WORK ORDER >>
Please copy out the entries below exactly, beginning with the line that contains "This session takes" and ending with the line that contains "## (7) More", and include nothing outside that span.

• • •
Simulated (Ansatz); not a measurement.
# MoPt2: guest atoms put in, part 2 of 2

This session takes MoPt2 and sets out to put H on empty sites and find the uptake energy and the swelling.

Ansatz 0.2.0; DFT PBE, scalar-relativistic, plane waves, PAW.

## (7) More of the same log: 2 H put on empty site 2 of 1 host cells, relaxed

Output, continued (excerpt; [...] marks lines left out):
• • •

WRITTEN SOLUTION >>
This session takes MoPt2 and sets out to put H on empty sites and find the uptake energy and the swelling.

Ansatz 0.2.0; DFT PBE, scalar-relativistic, plane waves, PAW.

## (7) More of the same log: 2 H put on empty site 2 of 1 host cells, relaxed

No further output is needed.